Starting at the top of the data and ending with the line that holds "this entry) |", transcribe each line exactly; include both ends.

########################################
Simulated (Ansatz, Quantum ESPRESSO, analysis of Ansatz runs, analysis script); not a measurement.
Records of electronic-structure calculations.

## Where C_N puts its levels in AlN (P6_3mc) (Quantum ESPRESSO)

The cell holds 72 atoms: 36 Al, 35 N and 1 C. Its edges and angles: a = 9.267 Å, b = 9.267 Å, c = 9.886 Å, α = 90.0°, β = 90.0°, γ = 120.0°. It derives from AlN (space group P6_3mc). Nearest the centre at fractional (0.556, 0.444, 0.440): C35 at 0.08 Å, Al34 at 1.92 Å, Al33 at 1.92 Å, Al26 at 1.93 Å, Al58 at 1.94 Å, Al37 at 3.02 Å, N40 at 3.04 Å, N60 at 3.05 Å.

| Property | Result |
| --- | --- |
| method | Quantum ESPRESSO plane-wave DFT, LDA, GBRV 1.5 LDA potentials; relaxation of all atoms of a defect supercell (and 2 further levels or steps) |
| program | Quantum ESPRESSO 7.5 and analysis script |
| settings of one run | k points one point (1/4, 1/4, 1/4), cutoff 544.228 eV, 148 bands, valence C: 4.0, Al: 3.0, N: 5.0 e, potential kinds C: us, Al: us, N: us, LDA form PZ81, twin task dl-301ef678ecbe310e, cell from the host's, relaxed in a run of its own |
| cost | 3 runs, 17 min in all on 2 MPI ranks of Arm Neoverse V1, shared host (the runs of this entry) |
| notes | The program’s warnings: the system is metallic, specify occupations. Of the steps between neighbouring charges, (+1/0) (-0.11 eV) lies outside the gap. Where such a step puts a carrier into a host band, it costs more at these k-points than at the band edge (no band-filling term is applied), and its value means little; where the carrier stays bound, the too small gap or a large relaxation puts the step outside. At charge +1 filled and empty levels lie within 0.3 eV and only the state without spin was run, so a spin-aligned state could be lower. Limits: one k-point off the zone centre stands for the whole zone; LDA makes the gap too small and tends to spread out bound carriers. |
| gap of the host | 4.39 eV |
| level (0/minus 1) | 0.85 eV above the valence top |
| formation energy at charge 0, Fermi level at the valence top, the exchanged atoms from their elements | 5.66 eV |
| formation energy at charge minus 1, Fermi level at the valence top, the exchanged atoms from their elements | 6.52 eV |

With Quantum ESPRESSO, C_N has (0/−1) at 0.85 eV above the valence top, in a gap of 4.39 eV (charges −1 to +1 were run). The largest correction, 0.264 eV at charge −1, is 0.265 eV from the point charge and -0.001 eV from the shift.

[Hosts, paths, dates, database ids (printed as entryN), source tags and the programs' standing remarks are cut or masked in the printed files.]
########################################

Solution —
Simulated (Ansatz, Quantum ESPRESSO, analysis of Ansatz runs, analysis script); not a measurement.
Records of electronic-structure calculations.

## Where C_N puts its levels in AlN (P6_3mc) (Quantum ESPRESSO)

The cell holds 72 atoms: 36 Al, 35 N and 1 C. Its edges and angles: a = 9.267 Å, b = 9.267 Å, c = 9.886 Å, α = 90.0°, β = 90.0°, γ = 120.0°. It derives from AlN (space group P6_3mc). Nearest the centre at fractional (0.556, 0.444, 0.440): C35 at 0.08 Å, Al34 at 1.92 Å, Al33 at 1.92 Å, Al26 at 1.93 Å, Al58 at 1.94 Å, Al37 at 3.02 Å, N40 at 3.04 Å, N60 at 3.05 Å.

| Property | Result |
| --- | --- |
| method | Quantum ESPRESSO plane-wave DFT, LDA, GBRV 1.5 LDA potentials; relaxation of all atoms of a defect supercell (and 2 further levels or steps) |
| program | Quantum ESPRESSO 7.5 and analysis script |
| settings of one run | k points one point (1/4, 1/4, 1/4), cutoff 544.228 eV, 148 bands, valence C: 4.0, Al: 3.0, N: 5.0 e, potential kinds C: us, Al: us, N: us, LDA form PZ81, twin task dl-301ef678ecbe310e, cell from the host's, relaxed in a run of its own |
| cost | 3 runs, 17 min in all on 2 MPI ranks of Arm Neoverse V1, shared host (the runs of this entry) |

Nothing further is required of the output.